§ ASSIGNED TASK
The entries that follow are to be duplicated in full, character for character.

§ §
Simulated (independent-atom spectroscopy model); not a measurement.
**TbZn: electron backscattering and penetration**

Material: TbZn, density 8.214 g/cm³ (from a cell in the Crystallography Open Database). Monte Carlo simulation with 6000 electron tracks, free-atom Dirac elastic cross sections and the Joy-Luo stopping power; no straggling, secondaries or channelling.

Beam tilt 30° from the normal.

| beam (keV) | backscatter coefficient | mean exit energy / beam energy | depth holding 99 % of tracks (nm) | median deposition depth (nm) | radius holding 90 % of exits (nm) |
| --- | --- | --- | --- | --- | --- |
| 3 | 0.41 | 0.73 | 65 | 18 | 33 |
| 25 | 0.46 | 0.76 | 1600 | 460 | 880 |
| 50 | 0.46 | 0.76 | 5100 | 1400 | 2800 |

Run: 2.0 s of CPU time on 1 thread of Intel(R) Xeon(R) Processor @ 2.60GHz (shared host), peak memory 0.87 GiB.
§ §

§ RESPONSE AREA
Simulated (independent-atom spectroscopy model); not a measurement.
**TbZn: electron backscattering and penetration**

Material: TbZn, density 8.214 g/cm³ (from a cell in the Crystallography Open Database). Monte Carlo simulation with 6000 electron tracks, free-atom Dirac elastic cross sections and the Joy-Luo stopping power; no straggling, secondaries or channelling.

Beam tilt 30° from the normal.

| beam (keV) | backscatter coefficient | mean exit energy / beam energy | depth holding 99 % of tracks (nm) | median deposition depth (nm) | radius holding 90 % of exits (nm) |
| --- | --- | --- | --- | --- | --- |
| 3 | 0.41 | 0.73 | 65 | 18 | 33 |
| 25 | 0.46 | 0.76 | 1600 | 460 | 880 |
| 50 | 0.46 | 0.76 | 5100 | 1400 | 2800 |

Run: 2.0 s of CPU time on 1 thread of Intel(R) Xeon(R) Processor @ 2.60GHz (shared host), peak memory 0.87 GiB.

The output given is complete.